Requirement: All that is needed is the listing, transcribed exactly and in full.

☆ ☆ ☆ ☆ ☆

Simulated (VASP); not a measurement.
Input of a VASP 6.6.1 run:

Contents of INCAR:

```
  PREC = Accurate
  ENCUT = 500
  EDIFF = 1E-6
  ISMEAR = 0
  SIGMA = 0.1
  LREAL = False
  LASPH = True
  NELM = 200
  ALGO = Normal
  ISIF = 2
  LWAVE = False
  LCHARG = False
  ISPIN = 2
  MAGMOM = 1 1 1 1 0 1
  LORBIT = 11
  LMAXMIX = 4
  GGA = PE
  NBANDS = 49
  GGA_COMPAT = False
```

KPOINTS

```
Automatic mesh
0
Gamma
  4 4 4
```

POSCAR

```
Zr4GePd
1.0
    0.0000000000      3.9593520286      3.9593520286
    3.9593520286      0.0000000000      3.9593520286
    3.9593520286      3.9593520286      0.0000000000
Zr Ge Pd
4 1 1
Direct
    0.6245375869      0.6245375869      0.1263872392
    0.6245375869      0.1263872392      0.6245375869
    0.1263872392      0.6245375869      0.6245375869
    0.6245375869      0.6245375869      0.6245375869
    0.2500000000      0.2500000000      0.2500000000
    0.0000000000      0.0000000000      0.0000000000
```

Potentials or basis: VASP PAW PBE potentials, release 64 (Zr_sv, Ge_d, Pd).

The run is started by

☆ ☆ ☆ ☆ ☆

Exercise result:
Simulated (VASP); not a measurement.
Input of a VASP 6.6.1 run:

Contents of INCAR:

```
  PREC = Accurate
  ENCUT = 500
  EDIFF = 1E-6
  ISMEAR = 0
  SIGMA = 0.1
  LREAL = False
  LASPH = True
  NELM = 200
  ALGO = Normal
  ISIF = 2
  LWAVE = False
  LCHARG = False
  ISPIN = 2
  MAGMOM = 1 1 1 1 0 1
  LORBIT = 11
  LMAXMIX = 4
  GGA = PE
  NBANDS = 49
  GGA_COMPAT = False
```

KPOINTS

```
Automatic mesh
0
Gamma
  4 4 4
```

POSCAR

```
Zr4GePd
1.0
    0.0000000000      3.9593520286      3.9593520286
    3.9593520286      0.0000000000      3.9593520286
    3.9593520286      3.9593520286      0.0000000000
Zr Ge Pd
4 1 1
Direct
    0.6245375869      0.6245375869      0.1263872392
    0.6245375869      0.1263872392      0.6245375869
    0.1263872392      0.6245375869      0.6245375869
    0.6245375869      0.6245375869      0.6245375869
    0.2500000000      0.2500000000      0.2500000000
    0.0000000000      0.0000000000      0.0000000000
```

Potentials or basis: VASP PAW PBE potentials, release 64 (Zr_sv, Ge_d, Pd).

The run is started by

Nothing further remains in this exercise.